## Required action
Return every entry in full, with no alterations.

### Dataset

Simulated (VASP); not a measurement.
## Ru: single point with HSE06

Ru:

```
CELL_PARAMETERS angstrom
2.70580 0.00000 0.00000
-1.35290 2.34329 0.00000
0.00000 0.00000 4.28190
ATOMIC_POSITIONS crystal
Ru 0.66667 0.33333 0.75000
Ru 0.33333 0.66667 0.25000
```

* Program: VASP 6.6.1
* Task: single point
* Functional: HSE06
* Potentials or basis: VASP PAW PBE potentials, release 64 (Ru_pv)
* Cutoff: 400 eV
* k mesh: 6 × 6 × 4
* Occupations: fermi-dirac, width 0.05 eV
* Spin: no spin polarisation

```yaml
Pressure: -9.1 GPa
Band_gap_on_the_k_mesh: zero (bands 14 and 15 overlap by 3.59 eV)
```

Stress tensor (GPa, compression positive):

######

## Worked solution
Simulated (VASP); not a measurement.
## Ru: single point with HSE06

Ru:

```
CELL_PARAMETERS angstrom
2.70580 0.00000 0.00000
-1.35290 2.34329 0.00000
0.00000 0.00000 4.28190
ATOMIC_POSITIONS crystal
Ru 0.66667 0.33333 0.75000
Ru 0.33333 0.66667 0.25000
```

* Program: VASP 6.6.1
* Task: single point
* Functional: HSE06
* Potentials or basis: VASP PAW PBE potentials, release 64 (Ru_pv)
* Cutoff: 400 eV
* k mesh: 6 × 6 × 4
* Occupations: fermi-dirac, width 0.05 eV
* Spin: no spin polarisation

```yaml
Pressure: -9.1 GPa
Band_gap_on_the_k_mesh: zero (bands 14 and 15 overlap by 3.59 eV)
```

Stress tensor (GPa, compression positive):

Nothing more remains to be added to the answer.